## [Supplied entries]
┄┄┄┄┄┄┄┄┄┄┄┄┄┄┄┄┄┄┄┄
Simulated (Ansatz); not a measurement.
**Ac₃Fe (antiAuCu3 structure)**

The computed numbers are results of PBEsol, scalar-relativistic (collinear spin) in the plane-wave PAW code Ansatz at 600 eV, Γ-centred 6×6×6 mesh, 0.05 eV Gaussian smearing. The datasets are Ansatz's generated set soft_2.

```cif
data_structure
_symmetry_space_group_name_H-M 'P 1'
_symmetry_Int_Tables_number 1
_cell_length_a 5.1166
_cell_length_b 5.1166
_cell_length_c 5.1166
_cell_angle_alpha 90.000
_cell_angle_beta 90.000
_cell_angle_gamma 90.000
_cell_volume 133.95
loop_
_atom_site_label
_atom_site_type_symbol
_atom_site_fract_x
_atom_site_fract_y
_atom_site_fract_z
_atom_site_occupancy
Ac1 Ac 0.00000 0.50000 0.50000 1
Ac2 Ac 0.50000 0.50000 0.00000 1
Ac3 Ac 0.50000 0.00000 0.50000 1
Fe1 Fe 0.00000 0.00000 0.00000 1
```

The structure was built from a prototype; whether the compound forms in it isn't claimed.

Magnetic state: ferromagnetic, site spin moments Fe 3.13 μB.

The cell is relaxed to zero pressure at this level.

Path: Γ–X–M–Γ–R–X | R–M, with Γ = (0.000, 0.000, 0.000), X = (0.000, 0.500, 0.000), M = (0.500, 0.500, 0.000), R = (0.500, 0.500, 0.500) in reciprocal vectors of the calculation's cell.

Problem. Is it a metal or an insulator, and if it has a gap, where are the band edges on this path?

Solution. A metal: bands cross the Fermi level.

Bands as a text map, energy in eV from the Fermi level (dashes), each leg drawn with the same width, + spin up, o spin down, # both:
┄┄┄┄┄┄┄┄┄┄┄┄┄┄┄┄┄┄┄┄

## [Action item]
All lines above from the one with "The cell is" to the one with "Solution. A metal: bands", inclusive, should be copied exactly, and no other lines.

## [Response box]
The cell is relaxed to zero pressure at this level.

Path: Γ–X–M–Γ–R–X | R–M, with Γ = (0.000, 0.000, 0.000), X = (0.000, 0.500, 0.000), M = (0.500, 0.500, 0.000), R = (0.500, 0.500, 0.500) in reciprocal vectors of the calculation's cell.

Problem. Is it a metal or an insulator, and if it has a gap, where are the band edges on this path?

Solution. A metal: bands cross the Fermi level.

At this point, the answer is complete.